Top of SUPPLIED MATERIAL

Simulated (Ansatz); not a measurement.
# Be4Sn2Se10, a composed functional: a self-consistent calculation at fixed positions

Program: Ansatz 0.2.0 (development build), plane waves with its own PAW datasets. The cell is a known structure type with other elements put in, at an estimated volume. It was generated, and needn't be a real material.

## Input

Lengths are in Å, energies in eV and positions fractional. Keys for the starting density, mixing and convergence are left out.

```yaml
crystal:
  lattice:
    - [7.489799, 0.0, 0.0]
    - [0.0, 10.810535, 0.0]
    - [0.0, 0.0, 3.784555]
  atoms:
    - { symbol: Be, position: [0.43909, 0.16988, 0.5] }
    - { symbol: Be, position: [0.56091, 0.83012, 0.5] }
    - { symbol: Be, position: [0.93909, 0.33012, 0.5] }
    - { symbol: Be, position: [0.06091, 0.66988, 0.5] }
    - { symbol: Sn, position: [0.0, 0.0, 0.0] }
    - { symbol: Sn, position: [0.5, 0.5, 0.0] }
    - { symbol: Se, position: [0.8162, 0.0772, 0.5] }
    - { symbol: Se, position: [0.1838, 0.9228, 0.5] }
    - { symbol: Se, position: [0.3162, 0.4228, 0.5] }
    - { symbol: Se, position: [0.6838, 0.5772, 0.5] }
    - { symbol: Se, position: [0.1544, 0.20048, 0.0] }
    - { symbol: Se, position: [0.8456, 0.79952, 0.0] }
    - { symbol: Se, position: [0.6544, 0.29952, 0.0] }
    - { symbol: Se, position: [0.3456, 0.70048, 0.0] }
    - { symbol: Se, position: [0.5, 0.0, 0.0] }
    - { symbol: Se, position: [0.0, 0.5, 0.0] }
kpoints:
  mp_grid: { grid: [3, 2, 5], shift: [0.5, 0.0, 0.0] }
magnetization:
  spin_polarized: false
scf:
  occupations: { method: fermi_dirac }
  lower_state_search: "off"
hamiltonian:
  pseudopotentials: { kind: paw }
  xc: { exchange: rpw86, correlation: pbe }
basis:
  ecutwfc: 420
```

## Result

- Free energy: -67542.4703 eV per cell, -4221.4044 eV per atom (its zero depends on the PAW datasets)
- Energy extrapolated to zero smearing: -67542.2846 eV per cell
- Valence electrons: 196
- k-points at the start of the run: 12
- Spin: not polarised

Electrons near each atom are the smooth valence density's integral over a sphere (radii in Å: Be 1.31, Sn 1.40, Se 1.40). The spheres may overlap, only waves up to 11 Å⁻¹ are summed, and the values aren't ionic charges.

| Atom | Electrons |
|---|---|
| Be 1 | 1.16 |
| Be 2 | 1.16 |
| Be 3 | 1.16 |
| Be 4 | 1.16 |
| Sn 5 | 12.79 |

Bottom of SUPPLIED MATERIAL

**WORK TASK:** Using the entries above, return exactly the lines from the line with "Atom | Electrons |" to the line with "Be 4 | 1.16 |", counting both of those lines.

**WRITTEN REPLY:**
| Atom | Electrons |
|---|---|
| Be 1 | 1.16 |
| Be 2 | 1.16 |
| Be 3 | 1.16 |
| Be 4 | 1.16 |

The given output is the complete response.